• Dataset
--
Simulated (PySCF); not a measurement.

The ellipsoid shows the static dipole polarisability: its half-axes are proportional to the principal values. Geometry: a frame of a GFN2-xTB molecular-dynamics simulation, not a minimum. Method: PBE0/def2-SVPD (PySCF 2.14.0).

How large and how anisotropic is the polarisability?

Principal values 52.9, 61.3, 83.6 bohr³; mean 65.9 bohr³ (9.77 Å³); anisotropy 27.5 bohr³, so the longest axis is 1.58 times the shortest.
--

• Activity
Please reproduce every record shown above, exactly as written.

• Task answer
Simulated (PySCF); not a measurement.

The ellipsoid shows the static dipole polarisability: its half-axes are proportional to the principal values. Geometry: a frame of a GFN2-xTB molecular-dynamics simulation, not a minimum. Method: PBE0/def2-SVPD (PySCF 2.14.0).

How large and how anisotropic is the polarisability?

Principal values 52.9, 61.3, 83.6 bohr³; mean 65.9 bohr³ (9.77 Å³); anisotropy 27.5 bohr³, so the longest axis is 1.58 times the shortest.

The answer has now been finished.